** Opening Source material block **

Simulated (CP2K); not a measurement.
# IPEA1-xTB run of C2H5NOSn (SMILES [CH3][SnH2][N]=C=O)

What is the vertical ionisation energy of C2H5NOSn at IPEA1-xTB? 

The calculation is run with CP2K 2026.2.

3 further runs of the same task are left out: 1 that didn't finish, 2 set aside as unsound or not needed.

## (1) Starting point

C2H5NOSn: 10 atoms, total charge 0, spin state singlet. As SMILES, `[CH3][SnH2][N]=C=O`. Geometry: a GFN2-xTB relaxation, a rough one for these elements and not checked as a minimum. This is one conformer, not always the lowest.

** Closing Source material block **

## Work instruction
In the listing above, find the line with "# IPEA1-xTB run" and the line with "## (1) Starting point", then print exactly those two lines and every line between them, and nothing more.

## Response
# IPEA1-xTB run of C2H5NOSn (SMILES [CH3][SnH2][N]=C=O)

What is the vertical ionisation energy of C2H5NOSn at IPEA1-xTB? 

The calculation is run with CP2K 2026.2.

3 further runs of the same task are left out: 1 that didn't finish, 2 set aside as unsound or not needed.

## (1) Starting point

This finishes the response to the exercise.